Requirement -> Please reproduce verbatim the lines below, from the first through the one with "Describe what moved and what it gained.".

Dataset ->
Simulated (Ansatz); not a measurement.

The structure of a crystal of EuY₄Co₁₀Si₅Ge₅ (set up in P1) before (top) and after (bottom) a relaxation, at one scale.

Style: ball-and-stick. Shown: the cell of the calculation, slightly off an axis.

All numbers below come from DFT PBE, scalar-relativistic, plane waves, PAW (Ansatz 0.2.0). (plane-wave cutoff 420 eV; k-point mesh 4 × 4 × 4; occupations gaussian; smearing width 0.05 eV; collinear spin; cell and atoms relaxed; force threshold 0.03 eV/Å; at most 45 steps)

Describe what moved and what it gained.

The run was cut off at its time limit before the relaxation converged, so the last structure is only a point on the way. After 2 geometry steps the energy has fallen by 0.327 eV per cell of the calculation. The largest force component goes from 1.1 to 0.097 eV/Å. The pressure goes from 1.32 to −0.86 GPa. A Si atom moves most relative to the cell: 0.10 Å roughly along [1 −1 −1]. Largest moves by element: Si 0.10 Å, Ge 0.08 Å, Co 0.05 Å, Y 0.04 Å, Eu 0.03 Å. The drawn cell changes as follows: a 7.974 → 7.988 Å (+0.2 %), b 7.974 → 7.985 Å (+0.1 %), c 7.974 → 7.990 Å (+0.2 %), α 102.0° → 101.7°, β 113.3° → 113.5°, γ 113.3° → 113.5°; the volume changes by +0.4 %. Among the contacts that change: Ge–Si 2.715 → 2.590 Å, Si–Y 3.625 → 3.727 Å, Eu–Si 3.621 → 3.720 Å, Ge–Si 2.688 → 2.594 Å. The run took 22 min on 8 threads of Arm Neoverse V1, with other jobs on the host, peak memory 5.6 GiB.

Reply ->
Simulated (Ansatz); not a measurement.

The structure of a crystal of EuY₄Co₁₀Si₅Ge₅ (set up in P1) before (top) and after (bottom) a relaxation, at one scale.

Style: ball-and-stick. Shown: the cell of the calculation, slightly off an axis.

All numbers below come from DFT PBE, scalar-relativistic, plane waves, PAW (Ansatz 0.2.0). (plane-wave cutoff 420 eV; k-point mesh 4 × 4 × 4; occupations gaussian; smearing width 0.05 eV; collinear spin; cell and atoms relaxed; force threshold 0.03 eV/Å; at most 45 steps)

Describe what moved and what it gained.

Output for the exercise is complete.